» STUDY MATERIAL
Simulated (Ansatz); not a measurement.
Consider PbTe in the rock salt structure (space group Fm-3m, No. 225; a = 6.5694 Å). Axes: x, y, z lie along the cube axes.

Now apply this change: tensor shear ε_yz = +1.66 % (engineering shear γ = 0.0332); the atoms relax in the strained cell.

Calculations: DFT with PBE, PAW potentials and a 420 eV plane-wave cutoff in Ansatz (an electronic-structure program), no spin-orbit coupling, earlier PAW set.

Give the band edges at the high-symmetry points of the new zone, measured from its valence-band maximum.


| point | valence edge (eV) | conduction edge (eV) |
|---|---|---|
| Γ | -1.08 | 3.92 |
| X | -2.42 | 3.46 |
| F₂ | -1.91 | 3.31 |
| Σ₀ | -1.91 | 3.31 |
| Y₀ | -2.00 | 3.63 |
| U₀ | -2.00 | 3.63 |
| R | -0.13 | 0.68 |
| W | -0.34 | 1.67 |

» REQUIREMENT
Copy out the data above, word for word.

» TASK SOLUTION
Simulated (Ansatz); not a measurement.
Consider PbTe in the rock salt structure (space group Fm-3m, No. 225; a = 6.5694 Å). Axes: x, y, z lie along the cube axes.

Now apply this change: tensor shear ε_yz = +1.66 % (engineering shear γ = 0.0332); the atoms relax in the strained cell.

Calculations: DFT with PBE, PAW potentials and a 420 eV plane-wave cutoff in Ansatz (an electronic-structure program), no spin-orbit coupling, earlier PAW set.

Give the band edges at the high-symmetry points of the new zone, measured from its valence-band maximum.


| point | valence edge (eV) | conduction edge (eV) |
|---|---|---|
| Γ | -1.08 | 3.92 |
| X | -2.42 | 3.46 |
| F₂ | -1.91 | 3.31 |
| Σ₀ | -1.91 | 3.31 |
| Y₀ | -2.00 | 3.63 |
| U₀ | -2.00 | 3.63 |
| R | -0.13 | 0.68 |
| W | -0.34 | 1.67 |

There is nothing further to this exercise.